==*==

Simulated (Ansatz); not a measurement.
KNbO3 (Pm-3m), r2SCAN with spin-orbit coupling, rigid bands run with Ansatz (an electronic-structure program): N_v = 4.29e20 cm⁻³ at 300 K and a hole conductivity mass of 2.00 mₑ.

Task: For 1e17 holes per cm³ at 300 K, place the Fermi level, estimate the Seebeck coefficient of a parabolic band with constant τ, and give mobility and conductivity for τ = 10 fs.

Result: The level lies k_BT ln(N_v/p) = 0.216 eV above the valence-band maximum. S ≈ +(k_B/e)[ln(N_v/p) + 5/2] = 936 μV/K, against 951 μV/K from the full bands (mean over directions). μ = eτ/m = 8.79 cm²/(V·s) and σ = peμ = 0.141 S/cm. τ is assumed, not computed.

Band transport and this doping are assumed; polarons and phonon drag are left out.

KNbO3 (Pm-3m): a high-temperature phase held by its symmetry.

==*==

### [Required action]
All lines from the first line of the listing above through the line containing "Band transport and" are to be retyped exactly. Leave out any other line.

### [Worked solution]
Simulated (Ansatz); not a measurement.
KNbO3 (Pm-3m), r2SCAN with spin-orbit coupling, rigid bands run with Ansatz (an electronic-structure program): N_v = 4.29e20 cm⁻³ at 300 K and a hole conductivity mass of 2.00 mₑ.

Task: For 1e17 holes per cm³ at 300 K, place the Fermi level, estimate the Seebeck coefficient of a parabolic band with constant τ, and give mobility and conductivity for τ = 10 fs.

Result: The level lies k_BT ln(N_v/p) = 0.216 eV above the valence-band maximum. S ≈ +(k_B/e)[ln(N_v/p) + 5/2] = 936 μV/K, against 951 μV/K from the full bands (mean over directions). μ = eτ/m = 8.79 cm²/(V·s) and σ = peμ = 0.141 S/cm. τ is assumed, not computed.

Band transport and this doping are assumed; polarons and phonon drag are left out.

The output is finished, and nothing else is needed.